<<<<
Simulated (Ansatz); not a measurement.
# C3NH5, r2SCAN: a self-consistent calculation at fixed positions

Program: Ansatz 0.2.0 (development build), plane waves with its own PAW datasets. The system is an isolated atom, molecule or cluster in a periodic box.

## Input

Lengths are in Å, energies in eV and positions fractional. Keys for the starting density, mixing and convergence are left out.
>>>>

**Work order:** What you return must match the records above exactly, line for line.

**Answer area:**
Simulated (Ansatz); not a measurement.
# C3NH5, r2SCAN: a self-consistent calculation at fixed positions

Program: Ansatz 0.2.0 (development build), plane waves with its own PAW datasets. The system is an isolated atom, molecule or cluster in a periodic box.

## Input

Lengths are in Å, energies in eV and positions fractional. Keys for the starting density, mixing and convergence are left out.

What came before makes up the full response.